RECORDED INFORMATION:
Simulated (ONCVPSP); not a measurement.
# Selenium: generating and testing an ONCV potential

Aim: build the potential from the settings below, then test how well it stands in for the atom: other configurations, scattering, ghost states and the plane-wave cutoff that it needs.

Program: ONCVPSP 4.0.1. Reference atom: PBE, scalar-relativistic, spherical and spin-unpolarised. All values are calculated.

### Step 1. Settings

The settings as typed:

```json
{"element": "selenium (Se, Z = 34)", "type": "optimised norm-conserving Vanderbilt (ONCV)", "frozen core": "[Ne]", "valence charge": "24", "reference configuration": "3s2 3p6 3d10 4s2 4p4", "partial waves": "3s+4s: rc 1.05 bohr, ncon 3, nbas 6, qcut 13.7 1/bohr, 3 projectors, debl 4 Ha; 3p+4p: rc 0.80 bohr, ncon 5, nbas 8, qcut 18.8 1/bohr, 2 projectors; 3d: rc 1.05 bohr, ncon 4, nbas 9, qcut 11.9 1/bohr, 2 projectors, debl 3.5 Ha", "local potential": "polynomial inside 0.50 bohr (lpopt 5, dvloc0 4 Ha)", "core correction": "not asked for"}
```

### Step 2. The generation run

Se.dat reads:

WORK TASK: Could you copy exactly the lines from the first line of the records above through the line containing "The settings as", both included, and nothing else?

ANSWER AREA:
Simulated (ONCVPSP); not a measurement.
# Selenium: generating and testing an ONCV potential

Aim: build the potential from the settings below, then test how well it stands in for the atom: other configurations, scattering, ghost states and the plane-wave cutoff that it needs.

Program: ONCVPSP 4.0.1. Reference atom: PBE, scalar-relativistic, spherical and spin-unpolarised. All values are calculated.

### Step 1. Settings

The settings as typed:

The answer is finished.